◆ REQUIRED ACTION
Among the lines below, keep only those from the one containing "Aim: Tersoff-Hamann images" through the one containing "Numbers of over", and reproduce them exactly.

◆ EXERCISE DATA
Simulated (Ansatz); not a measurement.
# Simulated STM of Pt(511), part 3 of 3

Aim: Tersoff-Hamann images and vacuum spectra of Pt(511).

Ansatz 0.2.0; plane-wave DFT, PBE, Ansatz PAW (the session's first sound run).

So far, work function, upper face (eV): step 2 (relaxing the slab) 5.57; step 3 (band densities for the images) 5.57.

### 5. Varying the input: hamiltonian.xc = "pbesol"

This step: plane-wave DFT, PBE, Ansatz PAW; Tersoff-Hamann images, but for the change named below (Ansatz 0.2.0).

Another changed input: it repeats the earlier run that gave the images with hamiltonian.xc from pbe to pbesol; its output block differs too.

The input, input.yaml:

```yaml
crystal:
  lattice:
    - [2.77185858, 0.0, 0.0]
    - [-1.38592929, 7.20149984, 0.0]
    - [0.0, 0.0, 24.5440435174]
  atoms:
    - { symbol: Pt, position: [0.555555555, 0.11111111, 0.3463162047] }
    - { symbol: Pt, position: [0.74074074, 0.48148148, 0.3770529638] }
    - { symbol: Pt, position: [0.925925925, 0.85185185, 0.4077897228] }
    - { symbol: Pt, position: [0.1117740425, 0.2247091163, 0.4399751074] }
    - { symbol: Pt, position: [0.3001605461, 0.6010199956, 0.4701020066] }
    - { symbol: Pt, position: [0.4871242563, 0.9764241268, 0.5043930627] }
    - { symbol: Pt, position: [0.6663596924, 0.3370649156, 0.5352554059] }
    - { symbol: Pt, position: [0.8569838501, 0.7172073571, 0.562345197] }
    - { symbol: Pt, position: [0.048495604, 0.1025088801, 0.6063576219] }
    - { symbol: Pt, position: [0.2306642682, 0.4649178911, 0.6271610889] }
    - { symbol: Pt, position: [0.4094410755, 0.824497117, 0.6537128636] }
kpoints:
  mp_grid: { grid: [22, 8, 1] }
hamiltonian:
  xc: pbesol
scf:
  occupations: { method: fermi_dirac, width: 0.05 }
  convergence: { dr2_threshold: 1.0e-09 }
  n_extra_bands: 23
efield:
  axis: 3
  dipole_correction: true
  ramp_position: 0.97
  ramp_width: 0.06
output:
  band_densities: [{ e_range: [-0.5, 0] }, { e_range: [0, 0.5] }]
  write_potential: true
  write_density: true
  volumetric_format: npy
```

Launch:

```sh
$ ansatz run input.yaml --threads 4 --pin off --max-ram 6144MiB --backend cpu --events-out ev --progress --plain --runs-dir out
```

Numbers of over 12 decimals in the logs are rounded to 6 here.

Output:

◆ WRITTEN RESPONSE
Aim: Tersoff-Hamann images and vacuum spectra of Pt(511).

Ansatz 0.2.0; plane-wave DFT, PBE, Ansatz PAW (the session's first sound run).

So far, work function, upper face (eV): step 2 (relaxing the slab) 5.57; step 3 (band densities for the images) 5.57.

### 5. Varying the input: hamiltonian.xc = "pbesol"

This step: plane-wave DFT, PBE, Ansatz PAW; Tersoff-Hamann images, but for the change named below (Ansatz 0.2.0).

Another changed input: it repeats the earlier run that gave the images with hamiltonian.xc from pbe to pbesol; its output block differs too.

The input, input.yaml:

```yaml
crystal:
  lattice:
    - [2.77185858, 0.0, 0.0]
    - [-1.38592929, 7.20149984, 0.0]
    - [0.0, 0.0, 24.5440435174]
  atoms:
    - { symbol: Pt, position: [0.555555555, 0.11111111, 0.3463162047] }
    - { symbol: Pt, position: [0.74074074, 0.48148148, 0.3770529638] }
    - { symbol: Pt, position: [0.925925925, 0.85185185, 0.4077897228] }
    - { symbol: Pt, position: [0.1117740425, 0.2247091163, 0.4399751074] }
    - { symbol: Pt, position: [0.3001605461, 0.6010199956, 0.4701020066] }
    - { symbol: Pt, position: [0.4871242563, 0.9764241268, 0.5043930627] }
    - { symbol: Pt, position: [0.6663596924, 0.3370649156, 0.5352554059] }
    - { symbol: Pt, position: [0.8569838501, 0.7172073571, 0.562345197] }
    - { symbol: Pt, position: [0.048495604, 0.1025088801, 0.6063576219] }
    - { symbol: Pt, position: [0.2306642682, 0.4649178911, 0.6271610889] }
    - { symbol: Pt, position: [0.4094410755, 0.824497117, 0.6537128636] }
kpoints:
  mp_grid: { grid: [22, 8, 1] }
hamiltonian:
  xc: pbesol
scf:
  occupations: { method: fermi_dirac, width: 0.05 }
  convergence: { dr2_threshold: 1.0e-09 }
  n_extra_bands: 23
efield:
  axis: 3
  dipole_correction: true
  ramp_position: 0.97
  ramp_width: 0.06
output:
  band_densities: [{ e_range: [-0.5, 0] }, { e_range: [0, 0.5] }]
  write_potential: true
  write_density: true
  volumetric_format: npy
```

Launch:

```sh
$ ansatz run input.yaml --threads 4 --pin off --max-ram 6144MiB --backend cpu --events-out ev --progress --plain --runs-dir out
```

Numbers of over 12 decimals in the logs are rounded to 6 here.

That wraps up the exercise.